## Work task
For each line in the records, produce an exact copy.

BEGIN
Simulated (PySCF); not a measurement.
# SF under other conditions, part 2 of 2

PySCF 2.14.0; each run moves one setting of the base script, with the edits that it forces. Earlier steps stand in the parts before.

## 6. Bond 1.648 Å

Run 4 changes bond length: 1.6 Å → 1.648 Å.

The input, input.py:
END

## Written response
Simulated (PySCF); not a measurement.
# SF under other conditions, part 2 of 2

PySCF 2.14.0; each run moves one setting of the base script, with the edits that it forces. Earlier steps stand in the parts before.

## 6. Bond 1.648 Å

Run 4 changes bond length: 1.6 Å → 1.648 Å.

The input, input.py:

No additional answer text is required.